# Work task
For this exercise, write out each entry below exactly as it reads.

::::
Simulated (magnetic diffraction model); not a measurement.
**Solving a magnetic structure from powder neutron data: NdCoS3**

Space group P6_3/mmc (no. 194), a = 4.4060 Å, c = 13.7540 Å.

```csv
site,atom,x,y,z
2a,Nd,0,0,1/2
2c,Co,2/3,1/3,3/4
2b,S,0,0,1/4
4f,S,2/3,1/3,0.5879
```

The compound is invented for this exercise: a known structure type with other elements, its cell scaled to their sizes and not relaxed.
::::

# Exercise answer
Simulated (magnetic diffraction model); not a measurement.
**Solving a magnetic structure from powder neutron data: NdCoS3**

Space group P6_3/mmc (no. 194), a = 4.4060 Å, c = 13.7540 Å.

```csv
site,atom,x,y,z
2a,Nd,0,0,1/2
2c,Co,2/3,1/3,3/4
2b,S,0,0,1/4
4f,S,2/3,1/3,0.5879
```

The compound is invented for this exercise: a known structure type with other elements, its cell scaled to their sizes and not relaxed.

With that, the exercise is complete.